[Start of section]

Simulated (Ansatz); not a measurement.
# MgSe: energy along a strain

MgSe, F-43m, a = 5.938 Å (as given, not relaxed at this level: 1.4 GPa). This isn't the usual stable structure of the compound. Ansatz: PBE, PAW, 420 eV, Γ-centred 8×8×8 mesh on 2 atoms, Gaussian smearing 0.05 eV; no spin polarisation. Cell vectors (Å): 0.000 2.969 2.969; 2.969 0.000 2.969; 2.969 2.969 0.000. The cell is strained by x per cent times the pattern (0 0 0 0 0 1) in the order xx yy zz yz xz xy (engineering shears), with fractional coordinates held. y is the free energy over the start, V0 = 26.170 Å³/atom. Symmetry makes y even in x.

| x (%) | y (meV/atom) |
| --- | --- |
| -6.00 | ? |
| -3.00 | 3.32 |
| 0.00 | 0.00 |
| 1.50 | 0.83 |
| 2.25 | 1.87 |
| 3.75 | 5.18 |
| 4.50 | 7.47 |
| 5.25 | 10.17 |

[End of section]

→ **Assigned task**
Go through the listing above and set down each line exactly as it stands.

→ **Solution**
Simulated (Ansatz); not a measurement.
# MgSe: energy along a strain

MgSe, F-43m, a = 5.938 Å (as given, not relaxed at this level: 1.4 GPa). This isn't the usual stable structure of the compound. Ansatz: PBE, PAW, 420 eV, Γ-centred 8×8×8 mesh on 2 atoms, Gaussian smearing 0.05 eV; no spin polarisation. Cell vectors (Å): 0.000 2.969 2.969; 2.969 0.000 2.969; 2.969 2.969 0.000. The cell is strained by x per cent times the pattern (0 0 0 0 0 1) in the order xx yy zz yz xz xy (engineering shears), with fractional coordinates held. y is the free energy over the start, V0 = 26.170 Å³/atom. Symmetry makes y even in x.

| x (%) | y (meV/atom) |
| --- | --- |
| -6.00 | ? |
| -3.00 | 3.32 |
| 0.00 | 0.00 |
| 1.50 | 0.83 |
| 2.25 | 1.87 |
| 3.75 | 5.18 |
| 4.50 | 7.47 |
| 5.25 | 10.17 |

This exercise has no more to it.